WORK REQUEST ▸ Transcribe only part of the material below: the lines from the one containing "System: ZnS, 1" through the one containing "300 K in μV/K.", inclusive, exactly as written.

DATA TO EXAMINE ▸
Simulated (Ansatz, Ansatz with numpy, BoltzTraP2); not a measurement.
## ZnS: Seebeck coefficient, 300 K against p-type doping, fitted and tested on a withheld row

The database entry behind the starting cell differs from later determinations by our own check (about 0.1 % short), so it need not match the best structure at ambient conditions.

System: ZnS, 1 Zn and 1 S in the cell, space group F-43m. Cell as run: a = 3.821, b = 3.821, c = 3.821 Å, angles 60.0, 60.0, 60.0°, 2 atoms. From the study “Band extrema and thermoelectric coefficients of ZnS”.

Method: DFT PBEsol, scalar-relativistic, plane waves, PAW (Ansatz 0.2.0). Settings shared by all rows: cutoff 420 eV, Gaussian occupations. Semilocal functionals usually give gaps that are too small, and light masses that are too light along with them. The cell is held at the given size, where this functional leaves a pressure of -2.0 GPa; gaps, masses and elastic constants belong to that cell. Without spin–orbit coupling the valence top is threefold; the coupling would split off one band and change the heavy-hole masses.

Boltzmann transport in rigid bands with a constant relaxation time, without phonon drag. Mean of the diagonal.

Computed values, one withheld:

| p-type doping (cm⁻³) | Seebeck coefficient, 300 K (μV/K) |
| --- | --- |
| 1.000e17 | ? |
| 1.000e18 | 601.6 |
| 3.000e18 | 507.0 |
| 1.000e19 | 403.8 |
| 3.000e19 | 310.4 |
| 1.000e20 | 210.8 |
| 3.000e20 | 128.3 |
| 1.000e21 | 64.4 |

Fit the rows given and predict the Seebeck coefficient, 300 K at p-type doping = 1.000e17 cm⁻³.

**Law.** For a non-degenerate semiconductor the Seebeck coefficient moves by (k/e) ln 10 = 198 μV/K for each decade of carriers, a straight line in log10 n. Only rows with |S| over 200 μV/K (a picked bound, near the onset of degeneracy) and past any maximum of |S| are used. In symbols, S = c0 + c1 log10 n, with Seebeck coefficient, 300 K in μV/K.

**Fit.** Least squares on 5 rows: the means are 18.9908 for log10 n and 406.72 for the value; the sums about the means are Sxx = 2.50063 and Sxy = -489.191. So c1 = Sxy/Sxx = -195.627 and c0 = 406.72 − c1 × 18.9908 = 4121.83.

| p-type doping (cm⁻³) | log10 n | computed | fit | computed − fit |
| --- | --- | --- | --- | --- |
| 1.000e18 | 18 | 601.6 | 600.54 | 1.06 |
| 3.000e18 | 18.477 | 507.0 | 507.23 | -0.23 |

ANSWER AREA ▸
System: ZnS, 1 Zn and 1 S in the cell, space group F-43m. Cell as run: a = 3.821, b = 3.821, c = 3.821 Å, angles 60.0, 60.0, 60.0°, 2 atoms. From the study “Band extrema and thermoelectric coefficients of ZnS”.

Method: DFT PBEsol, scalar-relativistic, plane waves, PAW (Ansatz 0.2.0). Settings shared by all rows: cutoff 420 eV, Gaussian occupations. Semilocal functionals usually give gaps that are too small, and light masses that are too light along with them. The cell is held at the given size, where this functional leaves a pressure of -2.0 GPa; gaps, masses and elastic constants belong to that cell. Without spin–orbit coupling the valence top is threefold; the coupling would split off one band and change the heavy-hole masses.

Boltzmann transport in rigid bands with a constant relaxation time, without phonon drag. Mean of the diagonal.

Computed values, one withheld:

| p-type doping (cm⁻³) | Seebeck coefficient, 300 K (μV/K) |
| --- | --- |
| 1.000e17 | ? |
| 1.000e18 | 601.6 |
| 3.000e18 | 507.0 |
| 1.000e19 | 403.8 |
| 3.000e19 | 310.4 |
| 1.000e20 | 210.8 |
| 3.000e20 | 128.3 |
| 1.000e21 | 64.4 |

Fit the rows given and predict the Seebeck coefficient, 300 K at p-type doping = 1.000e17 cm⁻³.

**Law.** For a non-degenerate semiconductor the Seebeck coefficient moves by (k/e) ln 10 = 198 μV/K for each decade of carriers, a straight line in log10 n. Only rows with |S| over 200 μV/K (a picked bound, near the onset of degeneracy) and past any maximum of |S| are used. In symbols, S = c0 + c1 log10 n, with Seebeck coefficient, 300 K in μV/K.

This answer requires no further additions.